ACTIVITY >>
Begin at the line containing "Fig. 1: The" in the data below and go on through the line containing "The structure derives", repeating each line exactly; include both ends and no other line.

##### EXCERPTED RECORDS

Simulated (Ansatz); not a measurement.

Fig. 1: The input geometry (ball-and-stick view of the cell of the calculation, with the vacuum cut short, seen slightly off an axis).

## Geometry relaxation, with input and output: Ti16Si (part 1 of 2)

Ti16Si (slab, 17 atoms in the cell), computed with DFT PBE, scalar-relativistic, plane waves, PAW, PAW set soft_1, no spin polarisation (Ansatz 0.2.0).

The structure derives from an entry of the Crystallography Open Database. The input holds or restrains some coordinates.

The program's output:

##########

SOLUTION >>
Fig. 1: The input geometry (ball-and-stick view of the cell of the calculation, with the vacuum cut short, seen slightly off an axis).

## Geometry relaxation, with input and output: Ti16Si (part 1 of 2)

Ti16Si (slab, 17 atoms in the cell), computed with DFT PBE, scalar-relativistic, plane waves, PAW, PAW set soft_1, no spin polarisation (Ansatz 0.2.0).

The structure derives from an entry of the Crystallography Open Database. The input holds or restrains some coordinates.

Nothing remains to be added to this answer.